◆ **Exercise**:
All lines from the opening of the entries below through the line containing "1.26 2.26 |" must be output exactly as they appear, with no other lines.

◆ **Material shown**:
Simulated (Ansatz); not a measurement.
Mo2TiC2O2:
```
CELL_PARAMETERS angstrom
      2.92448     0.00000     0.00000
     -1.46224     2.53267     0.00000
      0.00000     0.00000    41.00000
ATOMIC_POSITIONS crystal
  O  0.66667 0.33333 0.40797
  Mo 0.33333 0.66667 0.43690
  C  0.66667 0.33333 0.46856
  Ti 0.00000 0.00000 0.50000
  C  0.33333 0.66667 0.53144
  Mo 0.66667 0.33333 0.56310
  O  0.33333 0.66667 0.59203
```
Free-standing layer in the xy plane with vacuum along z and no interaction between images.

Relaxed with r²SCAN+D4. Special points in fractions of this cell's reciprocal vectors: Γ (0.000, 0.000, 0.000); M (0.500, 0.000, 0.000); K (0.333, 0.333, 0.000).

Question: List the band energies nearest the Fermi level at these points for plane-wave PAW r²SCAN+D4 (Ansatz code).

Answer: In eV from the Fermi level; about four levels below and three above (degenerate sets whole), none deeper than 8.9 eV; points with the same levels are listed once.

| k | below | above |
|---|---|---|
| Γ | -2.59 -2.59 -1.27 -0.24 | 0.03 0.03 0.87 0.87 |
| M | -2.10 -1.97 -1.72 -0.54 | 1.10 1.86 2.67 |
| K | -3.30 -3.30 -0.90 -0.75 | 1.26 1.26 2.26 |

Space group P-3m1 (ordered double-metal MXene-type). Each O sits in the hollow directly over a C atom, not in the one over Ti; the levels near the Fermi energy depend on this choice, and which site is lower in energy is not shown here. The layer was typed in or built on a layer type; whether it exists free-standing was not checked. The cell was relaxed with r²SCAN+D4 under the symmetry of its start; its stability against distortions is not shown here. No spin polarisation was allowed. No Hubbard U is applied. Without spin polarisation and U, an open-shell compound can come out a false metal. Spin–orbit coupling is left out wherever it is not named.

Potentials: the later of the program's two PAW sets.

◆ **Exercise solution**:
Simulated (Ansatz); not a measurement.
Mo2TiC2O2:
```
CELL_PARAMETERS angstrom
      2.92448     0.00000     0.00000
     -1.46224     2.53267     0.00000
      0.00000     0.00000    41.00000
ATOMIC_POSITIONS crystal
  O  0.66667 0.33333 0.40797
  Mo 0.33333 0.66667 0.43690
  C  0.66667 0.33333 0.46856
  Ti 0.00000 0.00000 0.50000
  C  0.33333 0.66667 0.53144
  Mo 0.66667 0.33333 0.56310
  O  0.33333 0.66667 0.59203
```
Free-standing layer in the xy plane with vacuum along z and no interaction between images.

Relaxed with r²SCAN+D4. Special points in fractions of this cell's reciprocal vectors: Γ (0.000, 0.000, 0.000); M (0.500, 0.000, 0.000); K (0.333, 0.333, 0.000).

Question: List the band energies nearest the Fermi level at these points for plane-wave PAW r²SCAN+D4 (Ansatz code).

Answer: In eV from the Fermi level; about four levels below and three above (degenerate sets whole), none deeper than 8.9 eV; points with the same levels are listed once.

| k | below | above |
|---|---|---|
| Γ | -2.59 -2.59 -1.27 -0.24 | 0.03 0.03 0.87 0.87 |
| M | -2.10 -1.97 -1.72 -0.54 | 1.10 1.86 2.67 |
| K | -3.30 -3.30 -0.90 -0.75 | 1.26 1.26 2.26 |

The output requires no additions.